—————
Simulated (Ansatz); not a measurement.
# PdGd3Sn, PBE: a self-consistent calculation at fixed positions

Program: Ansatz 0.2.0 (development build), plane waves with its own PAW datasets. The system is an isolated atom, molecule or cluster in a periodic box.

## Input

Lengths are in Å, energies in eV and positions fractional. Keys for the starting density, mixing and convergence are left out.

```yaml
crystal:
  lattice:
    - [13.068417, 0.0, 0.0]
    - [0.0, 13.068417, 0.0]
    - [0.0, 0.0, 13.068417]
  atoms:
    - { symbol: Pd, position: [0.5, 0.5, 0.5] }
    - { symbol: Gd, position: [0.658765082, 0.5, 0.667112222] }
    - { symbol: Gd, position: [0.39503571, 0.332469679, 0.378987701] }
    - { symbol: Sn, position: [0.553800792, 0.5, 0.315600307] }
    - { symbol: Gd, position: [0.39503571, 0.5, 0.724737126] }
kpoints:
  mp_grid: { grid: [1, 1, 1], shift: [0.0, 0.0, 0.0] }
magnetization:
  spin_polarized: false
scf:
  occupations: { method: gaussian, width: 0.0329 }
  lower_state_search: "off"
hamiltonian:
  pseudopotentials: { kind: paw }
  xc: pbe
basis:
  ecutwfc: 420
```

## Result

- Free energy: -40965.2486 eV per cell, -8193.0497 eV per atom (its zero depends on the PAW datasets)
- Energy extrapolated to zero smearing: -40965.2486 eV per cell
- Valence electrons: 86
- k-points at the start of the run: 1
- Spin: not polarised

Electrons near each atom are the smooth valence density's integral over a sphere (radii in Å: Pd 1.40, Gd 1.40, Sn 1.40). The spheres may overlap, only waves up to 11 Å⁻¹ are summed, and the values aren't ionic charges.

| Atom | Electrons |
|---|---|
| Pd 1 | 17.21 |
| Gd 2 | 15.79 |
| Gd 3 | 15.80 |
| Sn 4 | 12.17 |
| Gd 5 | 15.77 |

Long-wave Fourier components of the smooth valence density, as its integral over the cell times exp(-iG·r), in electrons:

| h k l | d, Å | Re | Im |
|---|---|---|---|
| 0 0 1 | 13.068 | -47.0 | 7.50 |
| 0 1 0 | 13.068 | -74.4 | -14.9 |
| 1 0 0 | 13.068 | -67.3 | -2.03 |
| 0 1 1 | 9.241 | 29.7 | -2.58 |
—————

- **Work item**
Take the listing above from its first line through the line containing "- Spin: not polarised", and transcribe that stretch exactly, with no other lines.

- **Expected answer**
Simulated (Ansatz); not a measurement.
# PdGd3Sn, PBE: a self-consistent calculation at fixed positions

Program: Ansatz 0.2.0 (development build), plane waves with its own PAW datasets. The system is an isolated atom, molecule or cluster in a periodic box.

## Input

Lengths are in Å, energies in eV and positions fractional. Keys for the starting density, mixing and convergence are left out.

```yaml
crystal:
  lattice:
    - [13.068417, 0.0, 0.0]
    - [0.0, 13.068417, 0.0]
    - [0.0, 0.0, 13.068417]
  atoms:
    - { symbol: Pd, position: [0.5, 0.5, 0.5] }
    - { symbol: Gd, position: [0.658765082, 0.5, 0.667112222] }
    - { symbol: Gd, position: [0.39503571, 0.332469679, 0.378987701] }
    - { symbol: Sn, position: [0.553800792, 0.5, 0.315600307] }
    - { symbol: Gd, position: [0.39503571, 0.5, 0.724737126] }
kpoints:
  mp_grid: { grid: [1, 1, 1], shift: [0.0, 0.0, 0.0] }
magnetization:
  spin_polarized: false
scf:
  occupations: { method: gaussian, width: 0.0329 }
  lower_state_search: "off"
hamiltonian:
  pseudopotentials: { kind: paw }
  xc: pbe
basis:
  ecutwfc: 420
```

## Result

- Free energy: -40965.2486 eV per cell, -8193.0497 eV per atom (its zero depends on the PAW datasets)
- Energy extrapolated to zero smearing: -40965.2486 eV per cell
- Valence electrons: 86
- k-points at the start of the run: 1
- Spin: not polarised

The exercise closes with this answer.